(Assignment): Beginning with the very first line, please reproduce the entries exactly through the line containing "A cheap single".

(The data):
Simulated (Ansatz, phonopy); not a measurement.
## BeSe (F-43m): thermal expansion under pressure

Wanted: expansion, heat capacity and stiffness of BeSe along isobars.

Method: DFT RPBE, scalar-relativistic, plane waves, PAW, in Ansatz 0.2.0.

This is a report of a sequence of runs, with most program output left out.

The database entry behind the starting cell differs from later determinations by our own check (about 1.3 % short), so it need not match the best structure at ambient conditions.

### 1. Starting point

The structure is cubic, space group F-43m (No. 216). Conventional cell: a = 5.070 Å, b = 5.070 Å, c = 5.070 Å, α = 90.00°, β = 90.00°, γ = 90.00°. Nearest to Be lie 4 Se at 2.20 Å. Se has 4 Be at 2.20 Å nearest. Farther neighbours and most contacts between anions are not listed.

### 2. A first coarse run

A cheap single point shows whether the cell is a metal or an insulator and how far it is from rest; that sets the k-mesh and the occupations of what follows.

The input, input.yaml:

(Written response):
Simulated (Ansatz, phonopy); not a measurement.
## BeSe (F-43m): thermal expansion under pressure

Wanted: expansion, heat capacity and stiffness of BeSe along isobars.

Method: DFT RPBE, scalar-relativistic, plane waves, PAW, in Ansatz 0.2.0.

This is a report of a sequence of runs, with most program output left out.

The database entry behind the starting cell differs from later determinations by our own check (about 1.3 % short), so it need not match the best structure at ambient conditions.

### 1. Starting point

The structure is cubic, space group F-43m (No. 216). Conventional cell: a = 5.070 Å, b = 5.070 Å, c = 5.070 Å, α = 90.00°, β = 90.00°, γ = 90.00°. Nearest to Be lie 4 Se at 2.20 Å. Se has 4 Be at 2.20 Å nearest. Farther neighbours and most contacts between anions are not listed.

### 2. A first coarse run

A cheap single point shows whether the cell is a metal or an insulator and how far it is from rest; that sets the k-mesh and the occupations of what follows.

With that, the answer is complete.